□ □ □

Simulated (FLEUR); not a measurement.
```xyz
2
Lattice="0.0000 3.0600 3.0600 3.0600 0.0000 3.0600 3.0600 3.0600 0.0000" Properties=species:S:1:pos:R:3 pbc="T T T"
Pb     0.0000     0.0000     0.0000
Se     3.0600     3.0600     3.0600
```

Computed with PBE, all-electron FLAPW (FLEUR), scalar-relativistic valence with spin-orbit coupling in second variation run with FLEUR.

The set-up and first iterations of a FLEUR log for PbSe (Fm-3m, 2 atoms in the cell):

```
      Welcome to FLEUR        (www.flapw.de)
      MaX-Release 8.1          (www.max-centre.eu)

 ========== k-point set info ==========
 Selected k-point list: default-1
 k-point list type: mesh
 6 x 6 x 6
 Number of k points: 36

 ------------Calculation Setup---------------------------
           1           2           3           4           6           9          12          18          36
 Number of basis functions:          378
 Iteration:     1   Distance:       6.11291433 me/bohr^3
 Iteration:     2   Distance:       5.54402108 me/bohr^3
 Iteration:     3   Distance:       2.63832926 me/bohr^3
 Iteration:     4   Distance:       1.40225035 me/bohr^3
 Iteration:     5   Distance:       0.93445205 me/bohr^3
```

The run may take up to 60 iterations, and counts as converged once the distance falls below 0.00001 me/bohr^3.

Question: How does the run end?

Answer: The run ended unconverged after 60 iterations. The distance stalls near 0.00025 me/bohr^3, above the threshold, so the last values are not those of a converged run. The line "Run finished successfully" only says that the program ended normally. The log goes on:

□ □ □

Transcribe, with no changes, the listing above from its first line through the line with "Question: How does the run end?", including that line, and stop once it is done.

Simulated (FLEUR); not a measurement.
```xyz
2
Lattice="0.0000 3.0600 3.0600 3.0600 0.0000 3.0600 3.0600 3.0600 0.0000" Properties=species:S:1:pos:R:3 pbc="T T T"
Pb     0.0000     0.0000     0.0000
Se     3.0600     3.0600     3.0600
```

Computed with PBE, all-electron FLAPW (FLEUR), scalar-relativistic valence with spin-orbit coupling in second variation run with FLEUR.

The set-up and first iterations of a FLEUR log for PbSe (Fm-3m, 2 atoms in the cell):

```
      Welcome to FLEUR        (www.flapw.de)
      MaX-Release 8.1          (www.max-centre.eu)

 ========== k-point set info ==========
 Selected k-point list: default-1
 k-point list type: mesh
 6 x 6 x 6
 Number of k points: 36

 ------------Calculation Setup---------------------------
           1           2           3           4           6           9          12          18          36
 Number of basis functions:          378
 Iteration:     1   Distance:       6.11291433 me/bohr^3
 Iteration:     2   Distance:       5.54402108 me/bohr^3
 Iteration:     3   Distance:       2.63832926 me/bohr^3
 Iteration:     4   Distance:       1.40225035 me/bohr^3
 Iteration:     5   Distance:       0.93445205 me/bohr^3
```

The run may take up to 60 iterations, and counts as converged once the distance falls below 0.00001 me/bohr^3.

Question: How does the run end?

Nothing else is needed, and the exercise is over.